--- START ---
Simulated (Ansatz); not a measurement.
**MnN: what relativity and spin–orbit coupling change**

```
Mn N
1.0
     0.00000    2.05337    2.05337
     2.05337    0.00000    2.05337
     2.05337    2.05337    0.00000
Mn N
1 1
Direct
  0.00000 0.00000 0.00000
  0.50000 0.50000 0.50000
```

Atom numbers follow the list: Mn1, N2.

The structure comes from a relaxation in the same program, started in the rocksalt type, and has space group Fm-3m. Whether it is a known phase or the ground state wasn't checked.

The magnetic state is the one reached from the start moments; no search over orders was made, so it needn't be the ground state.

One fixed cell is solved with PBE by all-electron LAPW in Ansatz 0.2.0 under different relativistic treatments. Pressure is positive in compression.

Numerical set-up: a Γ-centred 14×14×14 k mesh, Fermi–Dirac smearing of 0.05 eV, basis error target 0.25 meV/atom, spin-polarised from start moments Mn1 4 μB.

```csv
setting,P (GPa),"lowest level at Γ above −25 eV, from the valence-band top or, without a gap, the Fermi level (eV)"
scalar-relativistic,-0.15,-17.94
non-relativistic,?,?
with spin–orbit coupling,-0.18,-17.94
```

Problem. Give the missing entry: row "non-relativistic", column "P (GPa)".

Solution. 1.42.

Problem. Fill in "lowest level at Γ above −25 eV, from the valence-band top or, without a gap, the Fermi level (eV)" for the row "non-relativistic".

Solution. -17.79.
--- END ---

Taking the entries above, write out exactly each line from the one holding "The structure comes" to the one holding "One fixed cell", both included, and stop there.

The structure comes from a relaxation in the same program, started in the rocksalt type, and has space group Fm-3m. Whether it is a known phase or the ground state wasn't checked.

The magnetic state is the one reached from the start moments; no search over orders was made, so it needn't be the ground state.

One fixed cell is solved with PBE by all-electron LAPW in Ansatz 0.2.0 under different relativistic treatments. Pressure is positive in compression.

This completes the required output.